— Task item —
Quote every line from the top of the listing down to and including the line that contains "The change: a".

— Entries shown —
+++++

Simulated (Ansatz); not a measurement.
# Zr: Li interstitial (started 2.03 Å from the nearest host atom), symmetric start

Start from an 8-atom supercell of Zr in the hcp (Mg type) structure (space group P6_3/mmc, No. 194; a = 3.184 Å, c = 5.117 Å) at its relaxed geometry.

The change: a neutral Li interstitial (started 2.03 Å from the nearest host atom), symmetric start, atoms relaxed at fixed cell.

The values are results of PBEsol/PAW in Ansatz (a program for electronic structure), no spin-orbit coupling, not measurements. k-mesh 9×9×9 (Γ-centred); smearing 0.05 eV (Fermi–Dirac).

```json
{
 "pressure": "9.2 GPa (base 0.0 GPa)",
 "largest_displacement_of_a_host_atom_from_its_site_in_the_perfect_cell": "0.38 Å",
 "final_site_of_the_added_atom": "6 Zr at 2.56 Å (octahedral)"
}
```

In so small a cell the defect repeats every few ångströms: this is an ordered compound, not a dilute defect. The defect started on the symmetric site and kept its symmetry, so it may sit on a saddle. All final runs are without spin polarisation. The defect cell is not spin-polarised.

+++++

— Result —
Simulated (Ansatz); not a measurement.
# Zr: Li interstitial (started 2.03 Å from the nearest host atom), symmetric start

Start from an 8-atom supercell of Zr in the hcp (Mg type) structure (space group P6_3/mmc, No. 194; a = 3.184 Å, c = 5.117 Å) at its relaxed geometry.

The change: a neutral Li interstitial (started 2.03 Å from the nearest host atom), symmetric start, atoms relaxed at fixed cell.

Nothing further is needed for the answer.